■ **Requirement**
Copy the data exactly. Leave nothing out.

************
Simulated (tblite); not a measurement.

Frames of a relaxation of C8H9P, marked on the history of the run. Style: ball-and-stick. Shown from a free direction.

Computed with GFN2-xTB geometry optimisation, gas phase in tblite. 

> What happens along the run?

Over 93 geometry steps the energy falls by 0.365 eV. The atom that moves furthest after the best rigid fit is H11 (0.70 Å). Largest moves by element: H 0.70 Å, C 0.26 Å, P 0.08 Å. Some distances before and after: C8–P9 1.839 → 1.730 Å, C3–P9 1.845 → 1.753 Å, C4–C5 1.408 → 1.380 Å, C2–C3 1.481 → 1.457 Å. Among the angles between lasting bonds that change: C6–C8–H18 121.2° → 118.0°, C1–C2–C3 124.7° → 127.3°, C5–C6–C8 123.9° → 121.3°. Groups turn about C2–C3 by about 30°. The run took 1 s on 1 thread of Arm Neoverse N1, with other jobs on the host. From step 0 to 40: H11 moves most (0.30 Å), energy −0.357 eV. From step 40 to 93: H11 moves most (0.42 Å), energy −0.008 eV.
************

■ **Written solution**
Simulated (tblite); not a measurement.

Frames of a relaxation of C8H9P, marked on the history of the run. Style: ball-and-stick. Shown from a free direction.

Computed with GFN2-xTB geometry optimisation, gas phase in tblite. 

> What happens along the run?

Over 93 geometry steps the energy falls by 0.365 eV. The atom that moves furthest after the best rigid fit is H11 (0.70 Å). Largest moves by element: H 0.70 Å, C 0.26 Å, P 0.08 Å. Some distances before and after: C8–P9 1.839 → 1.730 Å, C3–P9 1.845 → 1.753 Å, C4–C5 1.408 → 1.380 Å, C2–C3 1.481 → 1.457 Å. Among the angles between lasting bonds that change: C6–C8–H18 121.2° → 118.0°, C1–C2–C3 124.7° → 127.3°, C5–C6–C8 123.9° → 121.3°. Groups turn about C2–C3 by about 30°. The run took 1 s on 1 thread of Arm Neoverse N1, with other jobs on the host. From step 0 to 40: H11 moves most (0.30 Å), energy −0.357 eV. From step 40 to 93: H11 moves most (0.42 Å), energy −0.008 eV.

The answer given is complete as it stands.